▶ [Record excerpts]

== Segment start ==

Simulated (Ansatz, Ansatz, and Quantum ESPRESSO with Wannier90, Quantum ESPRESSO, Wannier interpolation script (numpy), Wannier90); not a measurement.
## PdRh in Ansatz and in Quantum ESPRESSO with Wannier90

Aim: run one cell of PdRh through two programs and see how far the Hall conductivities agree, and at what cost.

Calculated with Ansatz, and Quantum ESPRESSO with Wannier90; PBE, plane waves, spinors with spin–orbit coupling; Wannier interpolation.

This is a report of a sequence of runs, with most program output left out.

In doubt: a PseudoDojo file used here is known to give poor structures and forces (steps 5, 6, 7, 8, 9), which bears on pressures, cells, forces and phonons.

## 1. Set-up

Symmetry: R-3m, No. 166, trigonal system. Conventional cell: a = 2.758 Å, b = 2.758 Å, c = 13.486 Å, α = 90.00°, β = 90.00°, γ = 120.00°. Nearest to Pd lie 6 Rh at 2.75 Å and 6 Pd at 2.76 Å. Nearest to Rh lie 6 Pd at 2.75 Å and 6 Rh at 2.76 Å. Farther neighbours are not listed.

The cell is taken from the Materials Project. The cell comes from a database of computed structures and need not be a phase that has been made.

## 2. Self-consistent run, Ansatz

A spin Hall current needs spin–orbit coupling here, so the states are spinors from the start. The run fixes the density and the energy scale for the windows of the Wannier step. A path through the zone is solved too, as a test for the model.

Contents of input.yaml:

== Segment end ==

Copy verbatim, from the listing above, each line from the one containing "The cell is" down to the one containing "A spin Hall", inclusive.

▶ [Worked solution]
The cell is taken from the Materials Project. The cell comes from a database of computed structures and need not be a phase that has been made.

## 2. Self-consistent run, Ansatz

A spin Hall current needs spin–orbit coupling here, so the states are spinors from the start. The run fixes the density and the energy scale for the windows of the Wannier step. A path through the zone is solved too, as a test for the model.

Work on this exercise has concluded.